↓

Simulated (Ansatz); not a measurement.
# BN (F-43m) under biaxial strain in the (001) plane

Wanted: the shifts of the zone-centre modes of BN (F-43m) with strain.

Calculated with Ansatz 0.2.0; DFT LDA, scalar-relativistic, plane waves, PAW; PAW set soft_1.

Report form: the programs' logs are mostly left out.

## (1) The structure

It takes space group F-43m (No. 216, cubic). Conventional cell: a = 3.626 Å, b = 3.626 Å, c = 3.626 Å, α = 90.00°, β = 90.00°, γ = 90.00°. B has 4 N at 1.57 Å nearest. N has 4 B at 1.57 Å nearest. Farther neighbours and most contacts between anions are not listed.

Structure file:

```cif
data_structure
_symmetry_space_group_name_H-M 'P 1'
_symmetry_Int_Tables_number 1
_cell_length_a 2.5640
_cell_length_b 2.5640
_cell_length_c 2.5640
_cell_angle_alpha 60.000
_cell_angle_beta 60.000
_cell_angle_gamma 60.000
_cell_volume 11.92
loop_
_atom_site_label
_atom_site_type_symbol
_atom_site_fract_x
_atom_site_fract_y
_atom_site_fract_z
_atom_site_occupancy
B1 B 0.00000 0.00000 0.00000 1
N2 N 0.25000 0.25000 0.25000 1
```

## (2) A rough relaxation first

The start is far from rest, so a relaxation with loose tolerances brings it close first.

↑

WORK ITEM: The whole listing needs repeating. Match each line exactly.

TASK OUTPUT:
Simulated (Ansatz); not a measurement.
# BN (F-43m) under biaxial strain in the (001) plane

Wanted: the shifts of the zone-centre modes of BN (F-43m) with strain.

Calculated with Ansatz 0.2.0; DFT LDA, scalar-relativistic, plane waves, PAW; PAW set soft_1.

Report form: the programs' logs are mostly left out.

## (1) The structure

It takes space group F-43m (No. 216, cubic). Conventional cell: a = 3.626 Å, b = 3.626 Å, c = 3.626 Å, α = 90.00°, β = 90.00°, γ = 90.00°. B has 4 N at 1.57 Å nearest. N has 4 B at 1.57 Å nearest. Farther neighbours and most contacts between anions are not listed.

Structure file:

```cif
data_structure
_symmetry_space_group_name_H-M 'P 1'
_symmetry_Int_Tables_number 1
_cell_length_a 2.5640
_cell_length_b 2.5640
_cell_length_c 2.5640
_cell_angle_alpha 60.000
_cell_angle_beta 60.000
_cell_angle_gamma 60.000
_cell_volume 11.92
loop_
_atom_site_label
_atom_site_type_symbol
_atom_site_fract_x
_atom_site_fract_y
_atom_site_fract_z
_atom_site_occupancy
B1 B 0.00000 0.00000 0.00000 1
N2 N 0.25000 0.25000 0.25000 1
```

## (2) A rough relaxation first

The start is far from rest, so a relaxation with loose tolerances brings it close first.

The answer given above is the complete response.